*Work request*: The task here is to set down every line of the listing exactly.

*Data listing*:
((

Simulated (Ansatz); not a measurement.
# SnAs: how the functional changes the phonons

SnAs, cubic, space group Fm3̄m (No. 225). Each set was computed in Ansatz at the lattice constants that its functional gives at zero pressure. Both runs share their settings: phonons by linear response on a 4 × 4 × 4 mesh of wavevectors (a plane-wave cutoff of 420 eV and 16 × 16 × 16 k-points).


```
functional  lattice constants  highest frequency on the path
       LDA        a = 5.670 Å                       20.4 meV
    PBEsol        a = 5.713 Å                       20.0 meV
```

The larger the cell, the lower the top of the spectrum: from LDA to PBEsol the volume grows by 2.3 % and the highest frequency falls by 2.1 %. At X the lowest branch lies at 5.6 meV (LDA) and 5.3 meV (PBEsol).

))

*Task response*:
Simulated (Ansatz); not a measurement.
# SnAs: how the functional changes the phonons

SnAs, cubic, space group Fm3̄m (No. 225). Each set was computed in Ansatz at the lattice constants that its functional gives at zero pressure. Both runs share their settings: phonons by linear response on a 4 × 4 × 4 mesh of wavevectors (a plane-wave cutoff of 420 eV and 16 × 16 × 16 k-points).


```
functional  lattice constants  highest frequency on the path
       LDA        a = 5.670 Å                       20.4 meV
    PBEsol        a = 5.713 Å                       20.0 meV
```

The larger the cell, the lower the top of the spectrum: from LDA to PBEsol the volume grows by 2.3 % and the highest frequency falls by 2.1 %. At X the lowest branch lies at 5.6 meV (LDA) and 5.3 meV (PBEsol).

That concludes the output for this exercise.